Please repeat the data exactly, leaving nothing out.

======== Supplied data ========

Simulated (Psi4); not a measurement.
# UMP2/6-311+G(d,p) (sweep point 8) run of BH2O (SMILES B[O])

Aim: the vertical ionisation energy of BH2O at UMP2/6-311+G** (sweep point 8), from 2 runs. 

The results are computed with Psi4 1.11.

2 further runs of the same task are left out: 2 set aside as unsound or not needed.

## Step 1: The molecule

========

■ Task output:
Simulated (Psi4); not a measurement.
# UMP2/6-311+G(d,p) (sweep point 8) run of BH2O (SMILES B[O])

Aim: the vertical ionisation energy of BH2O at UMP2/6-311+G** (sweep point 8), from 2 runs. 

The results are computed with Psi4 1.11.

2 further runs of the same task are left out: 2 set aside as unsound or not needed.

## Step 1: The molecule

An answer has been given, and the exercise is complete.